WORK REQUEST: Repeat exactly the lines from the first line of the records through the line containing "## Step 3: Relaxation", and nothing more.

** STORED DATA follows **

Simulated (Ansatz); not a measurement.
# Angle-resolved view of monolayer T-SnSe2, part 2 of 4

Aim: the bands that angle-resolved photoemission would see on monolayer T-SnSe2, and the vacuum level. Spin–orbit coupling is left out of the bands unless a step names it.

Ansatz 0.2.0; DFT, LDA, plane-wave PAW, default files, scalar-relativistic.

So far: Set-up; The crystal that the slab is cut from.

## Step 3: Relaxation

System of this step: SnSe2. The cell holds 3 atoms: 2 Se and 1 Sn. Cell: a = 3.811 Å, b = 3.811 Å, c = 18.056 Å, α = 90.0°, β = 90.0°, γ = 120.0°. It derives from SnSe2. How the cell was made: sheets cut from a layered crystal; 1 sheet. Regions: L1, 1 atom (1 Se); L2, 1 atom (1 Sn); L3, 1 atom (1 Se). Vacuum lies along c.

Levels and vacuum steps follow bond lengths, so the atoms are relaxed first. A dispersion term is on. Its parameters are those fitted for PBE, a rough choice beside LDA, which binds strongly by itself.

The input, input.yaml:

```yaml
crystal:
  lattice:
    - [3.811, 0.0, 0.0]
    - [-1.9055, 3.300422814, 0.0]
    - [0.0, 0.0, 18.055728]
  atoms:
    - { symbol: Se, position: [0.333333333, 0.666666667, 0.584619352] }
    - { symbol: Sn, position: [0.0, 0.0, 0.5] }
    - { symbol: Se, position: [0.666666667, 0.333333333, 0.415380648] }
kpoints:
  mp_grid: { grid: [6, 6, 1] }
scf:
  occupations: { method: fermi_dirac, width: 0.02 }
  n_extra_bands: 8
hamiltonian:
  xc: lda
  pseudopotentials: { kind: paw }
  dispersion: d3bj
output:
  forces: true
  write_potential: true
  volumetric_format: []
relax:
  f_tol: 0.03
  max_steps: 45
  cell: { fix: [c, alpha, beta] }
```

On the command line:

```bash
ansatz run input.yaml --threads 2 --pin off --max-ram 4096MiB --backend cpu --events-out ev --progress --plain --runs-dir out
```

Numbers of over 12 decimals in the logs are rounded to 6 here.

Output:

** End of STORED DATA **

EXERCISE RESPONSE:
Simulated (Ansatz); not a measurement.
# Angle-resolved view of monolayer T-SnSe2, part 2 of 4

Aim: the bands that angle-resolved photoemission would see on monolayer T-SnSe2, and the vacuum level. Spin–orbit coupling is left out of the bands unless a step names it.

Ansatz 0.2.0; DFT, LDA, plane-wave PAW, default files, scalar-relativistic.

So far: Set-up; The crystal that the slab is cut from.

## Step 3: Relaxation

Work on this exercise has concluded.